• Data for analysis:
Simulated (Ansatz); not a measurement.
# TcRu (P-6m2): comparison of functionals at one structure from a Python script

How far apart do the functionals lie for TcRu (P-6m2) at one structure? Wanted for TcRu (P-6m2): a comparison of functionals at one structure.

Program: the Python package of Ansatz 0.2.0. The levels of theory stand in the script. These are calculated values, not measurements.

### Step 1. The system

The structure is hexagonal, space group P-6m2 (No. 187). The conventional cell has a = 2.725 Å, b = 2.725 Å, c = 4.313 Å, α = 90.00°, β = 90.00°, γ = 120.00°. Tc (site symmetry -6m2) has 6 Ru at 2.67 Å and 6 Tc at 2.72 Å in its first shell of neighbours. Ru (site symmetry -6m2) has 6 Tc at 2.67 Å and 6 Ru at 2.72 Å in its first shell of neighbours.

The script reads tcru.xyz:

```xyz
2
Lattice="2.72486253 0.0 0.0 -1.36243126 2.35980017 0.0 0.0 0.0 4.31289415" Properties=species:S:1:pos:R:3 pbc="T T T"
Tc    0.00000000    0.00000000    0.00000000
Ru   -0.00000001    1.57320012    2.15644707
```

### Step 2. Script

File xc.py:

• Work order: Starting with the first line of the records, repeat every line up to and including the one containing "### Step 2. Script", and nothing else.

• Answer area:
Simulated (Ansatz); not a measurement.
# TcRu (P-6m2): comparison of functionals at one structure from a Python script

How far apart do the functionals lie for TcRu (P-6m2) at one structure? Wanted for TcRu (P-6m2): a comparison of functionals at one structure.

Program: the Python package of Ansatz 0.2.0. The levels of theory stand in the script. These are calculated values, not measurements.

### Step 1. The system

The structure is hexagonal, space group P-6m2 (No. 187). The conventional cell has a = 2.725 Å, b = 2.725 Å, c = 4.313 Å, α = 90.00°, β = 90.00°, γ = 120.00°. Tc (site symmetry -6m2) has 6 Ru at 2.67 Å and 6 Tc at 2.72 Å in its first shell of neighbours. Ru (site symmetry -6m2) has 6 Tc at 2.67 Å and 6 Ru at 2.72 Å in its first shell of neighbours.

The script reads tcru.xyz:

```xyz
2
Lattice="2.72486253 0.0 0.0 -1.36243126 2.35980017 0.0 0.0 0.0 4.31289415" Properties=species:S:1:pos:R:3 pbc="T T T"
Tc    0.00000000    0.00000000    0.00000000
Ru   -0.00000001    1.57320012    2.15644707
```

### Step 2. Script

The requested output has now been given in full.